ACTIVITY:
Each line below from the one containing "Level of theory: r²SCAN+U, U_eff" through the one containing "The structure is" should be output exactly as it stands, and no other line should appear.

GIVEN RECORDS:
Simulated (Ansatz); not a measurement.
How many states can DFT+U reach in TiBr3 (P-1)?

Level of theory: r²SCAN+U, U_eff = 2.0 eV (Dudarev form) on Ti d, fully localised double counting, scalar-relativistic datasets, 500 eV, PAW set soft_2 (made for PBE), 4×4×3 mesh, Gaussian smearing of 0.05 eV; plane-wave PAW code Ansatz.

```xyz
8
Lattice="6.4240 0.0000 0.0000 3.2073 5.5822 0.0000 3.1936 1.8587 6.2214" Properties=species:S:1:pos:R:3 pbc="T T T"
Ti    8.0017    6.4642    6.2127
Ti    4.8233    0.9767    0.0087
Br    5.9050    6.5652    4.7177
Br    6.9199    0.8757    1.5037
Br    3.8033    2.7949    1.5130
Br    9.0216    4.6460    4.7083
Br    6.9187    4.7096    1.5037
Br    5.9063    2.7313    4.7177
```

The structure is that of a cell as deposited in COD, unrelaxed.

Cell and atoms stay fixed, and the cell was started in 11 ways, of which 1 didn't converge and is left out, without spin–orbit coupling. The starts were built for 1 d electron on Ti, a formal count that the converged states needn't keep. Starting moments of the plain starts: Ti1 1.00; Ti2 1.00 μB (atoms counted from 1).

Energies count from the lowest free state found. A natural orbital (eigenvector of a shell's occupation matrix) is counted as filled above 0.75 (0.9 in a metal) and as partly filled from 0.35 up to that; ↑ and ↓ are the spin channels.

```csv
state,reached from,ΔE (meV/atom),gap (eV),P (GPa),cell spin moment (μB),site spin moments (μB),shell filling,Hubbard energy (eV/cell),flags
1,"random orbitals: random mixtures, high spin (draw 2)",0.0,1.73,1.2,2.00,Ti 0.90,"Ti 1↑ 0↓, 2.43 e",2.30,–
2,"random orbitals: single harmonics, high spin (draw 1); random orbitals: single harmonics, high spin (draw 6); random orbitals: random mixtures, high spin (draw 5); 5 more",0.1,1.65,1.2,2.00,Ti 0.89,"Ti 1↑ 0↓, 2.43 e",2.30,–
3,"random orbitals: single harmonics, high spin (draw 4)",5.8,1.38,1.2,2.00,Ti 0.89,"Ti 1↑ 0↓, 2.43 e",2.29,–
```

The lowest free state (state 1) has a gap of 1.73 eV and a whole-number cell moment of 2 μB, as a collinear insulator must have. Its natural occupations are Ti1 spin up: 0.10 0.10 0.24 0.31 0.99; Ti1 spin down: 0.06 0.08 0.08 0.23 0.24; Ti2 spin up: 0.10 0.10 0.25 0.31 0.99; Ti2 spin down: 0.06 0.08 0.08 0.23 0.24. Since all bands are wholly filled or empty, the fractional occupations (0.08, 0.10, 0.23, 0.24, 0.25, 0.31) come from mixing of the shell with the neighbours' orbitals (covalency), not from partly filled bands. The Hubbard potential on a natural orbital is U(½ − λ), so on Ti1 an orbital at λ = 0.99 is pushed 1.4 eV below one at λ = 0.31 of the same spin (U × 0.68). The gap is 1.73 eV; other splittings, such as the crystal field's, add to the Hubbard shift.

EXERCISE OUTPUT:
Level of theory: r²SCAN+U, U_eff = 2.0 eV (Dudarev form) on Ti d, fully localised double counting, scalar-relativistic datasets, 500 eV, PAW set soft_2 (made for PBE), 4×4×3 mesh, Gaussian smearing of 0.05 eV; plane-wave PAW code Ansatz.

```xyz
8
Lattice="6.4240 0.0000 0.0000 3.2073 5.5822 0.0000 3.1936 1.8587 6.2214" Properties=species:S:1:pos:R:3 pbc="T T T"
Ti    8.0017    6.4642    6.2127
Ti    4.8233    0.9767    0.0087
Br    5.9050    6.5652    4.7177
Br    6.9199    0.8757    1.5037
Br    3.8033    2.7949    1.5130
Br    9.0216    4.6460    4.7083
Br    6.9187    4.7096    1.5037
Br    5.9063    2.7313    4.7177
```

The structure is that of a cell as deposited in COD, unrelaxed.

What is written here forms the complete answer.